▶ Raw data:
# # #

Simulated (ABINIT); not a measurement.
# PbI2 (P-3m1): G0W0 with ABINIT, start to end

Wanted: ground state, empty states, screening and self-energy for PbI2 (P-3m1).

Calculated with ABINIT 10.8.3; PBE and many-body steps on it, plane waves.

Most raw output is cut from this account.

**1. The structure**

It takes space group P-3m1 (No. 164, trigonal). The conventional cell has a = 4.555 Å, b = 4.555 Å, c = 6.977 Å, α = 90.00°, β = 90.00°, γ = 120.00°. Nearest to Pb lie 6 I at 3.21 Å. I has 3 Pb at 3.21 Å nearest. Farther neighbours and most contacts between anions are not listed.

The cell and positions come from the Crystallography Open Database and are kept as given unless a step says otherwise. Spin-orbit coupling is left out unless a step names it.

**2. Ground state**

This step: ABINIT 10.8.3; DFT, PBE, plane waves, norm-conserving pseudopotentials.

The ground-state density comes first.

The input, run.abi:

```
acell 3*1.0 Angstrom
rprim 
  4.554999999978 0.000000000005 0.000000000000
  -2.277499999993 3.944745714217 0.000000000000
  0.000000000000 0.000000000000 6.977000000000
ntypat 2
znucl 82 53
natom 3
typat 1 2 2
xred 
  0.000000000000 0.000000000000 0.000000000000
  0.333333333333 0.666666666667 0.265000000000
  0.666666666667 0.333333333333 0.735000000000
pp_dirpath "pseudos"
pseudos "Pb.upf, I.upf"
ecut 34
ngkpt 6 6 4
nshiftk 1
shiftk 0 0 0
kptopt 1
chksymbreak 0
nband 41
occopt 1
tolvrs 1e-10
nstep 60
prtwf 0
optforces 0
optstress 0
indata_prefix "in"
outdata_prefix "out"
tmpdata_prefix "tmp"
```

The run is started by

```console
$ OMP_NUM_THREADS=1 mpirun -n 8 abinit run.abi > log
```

# # #

▶ Assignment: Give back the opening line of the records above and every line after it, up to and including the one with "It takes space", unchanged.

▶ Problem solution:
Simulated (ABINIT); not a measurement.
# PbI2 (P-3m1): G0W0 with ABINIT, start to end

Wanted: ground state, empty states, screening and self-energy for PbI2 (P-3m1).

Calculated with ABINIT 10.8.3; PBE and many-body steps on it, plane waves.

Most raw output is cut from this account.

**1. The structure**

It takes space group P-3m1 (No. 164, trigonal). The conventional cell has a = 4.555 Å, b = 4.555 Å, c = 6.977 Å, α = 90.00°, β = 90.00°, γ = 120.00°. Nearest to Pb lie 6 I at 3.21 Å. I has 3 Pb at 3.21 Å nearest. Farther neighbours and most contacts between anions are not listed.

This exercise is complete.